● Information given:
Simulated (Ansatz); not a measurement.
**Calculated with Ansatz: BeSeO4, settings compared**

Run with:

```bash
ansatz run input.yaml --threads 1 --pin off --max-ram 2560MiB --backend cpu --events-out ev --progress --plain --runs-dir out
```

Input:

● Action item: Reproduce the data in full. Nothing in it may be altered.

● Expected answer:
Simulated (Ansatz); not a measurement.
**Calculated with Ansatz: BeSeO4, settings compared**

Run with:

```bash
ansatz run input.yaml --threads 1 --pin off --max-ram 2560MiB --backend cpu --events-out ev --progress --plain --runs-dir out
```

Input:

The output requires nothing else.